EXTRACTED ENTRIES:
◇ ◇ ◇ ◇ ◇ ◇ ◇
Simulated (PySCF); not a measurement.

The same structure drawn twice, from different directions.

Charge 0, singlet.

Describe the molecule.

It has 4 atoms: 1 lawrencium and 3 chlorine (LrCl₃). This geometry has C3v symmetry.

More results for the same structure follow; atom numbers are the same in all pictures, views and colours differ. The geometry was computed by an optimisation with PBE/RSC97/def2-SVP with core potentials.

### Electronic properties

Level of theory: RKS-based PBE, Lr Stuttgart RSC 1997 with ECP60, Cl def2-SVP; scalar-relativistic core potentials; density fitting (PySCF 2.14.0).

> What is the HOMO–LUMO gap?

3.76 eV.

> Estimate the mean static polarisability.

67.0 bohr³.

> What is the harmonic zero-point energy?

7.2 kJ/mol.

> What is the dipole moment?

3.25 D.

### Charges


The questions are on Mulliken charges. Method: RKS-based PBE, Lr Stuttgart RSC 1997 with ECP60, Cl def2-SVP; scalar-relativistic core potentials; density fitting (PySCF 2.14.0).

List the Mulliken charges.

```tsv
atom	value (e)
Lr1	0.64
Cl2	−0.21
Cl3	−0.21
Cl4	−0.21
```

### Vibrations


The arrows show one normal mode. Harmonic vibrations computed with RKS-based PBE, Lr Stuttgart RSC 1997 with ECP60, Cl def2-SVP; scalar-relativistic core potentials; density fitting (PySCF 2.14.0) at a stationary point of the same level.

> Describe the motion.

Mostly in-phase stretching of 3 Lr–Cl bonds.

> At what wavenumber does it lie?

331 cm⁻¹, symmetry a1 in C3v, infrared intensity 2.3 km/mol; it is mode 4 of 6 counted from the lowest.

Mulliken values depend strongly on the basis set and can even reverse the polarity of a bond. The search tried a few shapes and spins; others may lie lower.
◇ ◇ ◇ ◇ ◇ ◇ ◇

ACTION ITEM: When copying the data above, please keep exactly the lines from its first line through the line with "### Vibrations", both ends included, and drop the rest.

YOUR RESPONSE:
Simulated (PySCF); not a measurement.

The same structure drawn twice, from different directions.

Charge 0, singlet.

Describe the molecule.

It has 4 atoms: 1 lawrencium and 3 chlorine (LrCl₃). This geometry has C3v symmetry.

More results for the same structure follow; atom numbers are the same in all pictures, views and colours differ. The geometry was computed by an optimisation with PBE/RSC97/def2-SVP with core potentials.

### Electronic properties

Level of theory: RKS-based PBE, Lr Stuttgart RSC 1997 with ECP60, Cl def2-SVP; scalar-relativistic core potentials; density fitting (PySCF 2.14.0).

> What is the HOMO–LUMO gap?

3.76 eV.

> Estimate the mean static polarisability.

67.0 bohr³.

> What is the harmonic zero-point energy?

7.2 kJ/mol.

> What is the dipole moment?

3.25 D.

### Charges


The questions are on Mulliken charges. Method: RKS-based PBE, Lr Stuttgart RSC 1997 with ECP60, Cl def2-SVP; scalar-relativistic core potentials; density fitting (PySCF 2.14.0).

List the Mulliken charges.

```tsv
atom	value (e)
Lr1	0.64
Cl2	−0.21
Cl3	−0.21
Cl4	−0.21
```

### Vibrations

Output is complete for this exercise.